● Work item:
Write out the whole listing exactly as it is written below.

Dataset entries START

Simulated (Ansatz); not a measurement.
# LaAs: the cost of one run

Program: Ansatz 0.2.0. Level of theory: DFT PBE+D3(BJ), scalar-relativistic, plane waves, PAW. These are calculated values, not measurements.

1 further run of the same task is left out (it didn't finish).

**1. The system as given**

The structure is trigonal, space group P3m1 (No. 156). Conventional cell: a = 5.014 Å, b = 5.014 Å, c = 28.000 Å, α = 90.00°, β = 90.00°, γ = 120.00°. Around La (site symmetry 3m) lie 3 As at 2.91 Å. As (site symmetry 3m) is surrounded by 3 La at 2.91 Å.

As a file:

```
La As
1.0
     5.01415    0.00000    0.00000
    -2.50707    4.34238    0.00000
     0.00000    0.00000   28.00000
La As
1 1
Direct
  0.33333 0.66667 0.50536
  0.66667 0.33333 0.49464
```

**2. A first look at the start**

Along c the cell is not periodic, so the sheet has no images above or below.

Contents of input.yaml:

Dataset entries END

● Response:
Simulated (Ansatz); not a measurement.
# LaAs: the cost of one run

Program: Ansatz 0.2.0. Level of theory: DFT PBE+D3(BJ), scalar-relativistic, plane waves, PAW. These are calculated values, not measurements.

1 further run of the same task is left out (it didn't finish).

**1. The system as given**

The structure is trigonal, space group P3m1 (No. 156). Conventional cell: a = 5.014 Å, b = 5.014 Å, c = 28.000 Å, α = 90.00°, β = 90.00°, γ = 120.00°. Around La (site symmetry 3m) lie 3 As at 2.91 Å. As (site symmetry 3m) is surrounded by 3 La at 2.91 Å.

As a file:

```
La As
1.0
     5.01415    0.00000    0.00000
    -2.50707    4.34238    0.00000
     0.00000    0.00000   28.00000
La As
1 1
Direct
  0.33333 0.66667 0.50536
  0.66667 0.33333 0.49464
```

**2. A first look at the start**

Along c the cell is not periodic, so the sheet has no images above or below.

Contents of input.yaml:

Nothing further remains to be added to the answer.